* [Work order]: For this exercise, please reproduce the records below word for word, from the first line through the line with "Run time: 28".

----- Dataset entries
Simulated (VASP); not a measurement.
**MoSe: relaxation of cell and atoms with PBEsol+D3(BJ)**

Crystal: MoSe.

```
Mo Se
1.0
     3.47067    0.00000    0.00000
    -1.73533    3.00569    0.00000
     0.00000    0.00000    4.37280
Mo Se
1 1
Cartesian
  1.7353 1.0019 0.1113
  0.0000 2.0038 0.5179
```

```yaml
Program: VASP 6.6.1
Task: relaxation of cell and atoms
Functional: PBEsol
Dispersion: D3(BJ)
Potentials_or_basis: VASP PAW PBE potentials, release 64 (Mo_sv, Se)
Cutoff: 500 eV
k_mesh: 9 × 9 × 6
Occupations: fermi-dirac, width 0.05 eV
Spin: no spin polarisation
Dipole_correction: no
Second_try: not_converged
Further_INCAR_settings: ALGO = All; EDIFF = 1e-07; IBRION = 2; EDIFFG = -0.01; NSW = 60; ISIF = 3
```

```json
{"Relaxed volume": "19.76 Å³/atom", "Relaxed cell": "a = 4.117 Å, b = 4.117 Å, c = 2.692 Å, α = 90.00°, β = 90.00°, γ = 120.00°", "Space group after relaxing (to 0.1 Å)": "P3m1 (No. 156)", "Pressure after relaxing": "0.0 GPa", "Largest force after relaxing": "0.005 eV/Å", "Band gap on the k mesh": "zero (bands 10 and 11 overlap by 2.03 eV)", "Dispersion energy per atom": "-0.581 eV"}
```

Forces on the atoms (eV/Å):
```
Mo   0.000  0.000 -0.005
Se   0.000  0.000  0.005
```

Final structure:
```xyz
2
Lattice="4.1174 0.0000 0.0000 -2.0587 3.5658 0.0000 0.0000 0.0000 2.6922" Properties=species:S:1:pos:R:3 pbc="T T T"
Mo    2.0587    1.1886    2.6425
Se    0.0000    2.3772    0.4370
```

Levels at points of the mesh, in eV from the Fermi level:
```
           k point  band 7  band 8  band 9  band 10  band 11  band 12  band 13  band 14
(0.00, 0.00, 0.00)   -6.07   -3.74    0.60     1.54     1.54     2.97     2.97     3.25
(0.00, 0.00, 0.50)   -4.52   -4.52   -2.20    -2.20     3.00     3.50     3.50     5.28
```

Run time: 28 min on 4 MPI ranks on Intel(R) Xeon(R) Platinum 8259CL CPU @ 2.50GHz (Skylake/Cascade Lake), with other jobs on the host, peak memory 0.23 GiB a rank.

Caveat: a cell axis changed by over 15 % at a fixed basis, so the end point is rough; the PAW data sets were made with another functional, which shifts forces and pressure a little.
----------

* [Solution]:
Simulated (VASP); not a measurement.
**MoSe: relaxation of cell and atoms with PBEsol+D3(BJ)**

Crystal: MoSe.

```
Mo Se
1.0
     3.47067    0.00000    0.00000
    -1.73533    3.00569    0.00000
     0.00000    0.00000    4.37280
Mo Se
1 1
Cartesian
  1.7353 1.0019 0.1113
  0.0000 2.0038 0.5179
```

```yaml
Program: VASP 6.6.1
Task: relaxation of cell and atoms
Functional: PBEsol
Dispersion: D3(BJ)
Potentials_or_basis: VASP PAW PBE potentials, release 64 (Mo_sv, Se)
Cutoff: 500 eV
k_mesh: 9 × 9 × 6
Occupations: fermi-dirac, width 0.05 eV
Spin: no spin polarisation
Dipole_correction: no
Second_try: not_converged
Further_INCAR_settings: ALGO = All; EDIFF = 1e-07; IBRION = 2; EDIFFG = -0.01; NSW = 60; ISIF = 3
```

```json
{"Relaxed volume": "19.76 Å³/atom", "Relaxed cell": "a = 4.117 Å, b = 4.117 Å, c = 2.692 Å, α = 90.00°, β = 90.00°, γ = 120.00°", "Space group after relaxing (to 0.1 Å)": "P3m1 (No. 156)", "Pressure after relaxing": "0.0 GPa", "Largest force after relaxing": "0.005 eV/Å", "Band gap on the k mesh": "zero (bands 10 and 11 overlap by 2.03 eV)", "Dispersion energy per atom": "-0.581 eV"}
```

Forces on the atoms (eV/Å):
```
Mo   0.000  0.000 -0.005
Se   0.000  0.000  0.005
```

Final structure:
```xyz
2
Lattice="4.1174 0.0000 0.0000 -2.0587 3.5658 0.0000 0.0000 0.0000 2.6922" Properties=species:S:1:pos:R:3 pbc="T T T"
Mo    2.0587    1.1886    2.6425
Se    0.0000    2.3772    0.4370
```

Levels at points of the mesh, in eV from the Fermi level:
```
           k point  band 7  band 8  band 9  band 10  band 11  band 12  band 13  band 14
(0.00, 0.00, 0.00)   -6.07   -3.74    0.60     1.54     1.54     2.97     2.97     3.25
(0.00, 0.00, 0.50)   -4.52   -4.52   -2.20    -2.20     3.00     3.50     3.50     5.28
```

Run time: 28 min on 4 MPI ranks on Intel(R) Xeon(R) Platinum 8259CL CPU @ 2.50GHz (Skylake/Cascade Lake), with other jobs on the host, peak memory 0.23 GiB a rank.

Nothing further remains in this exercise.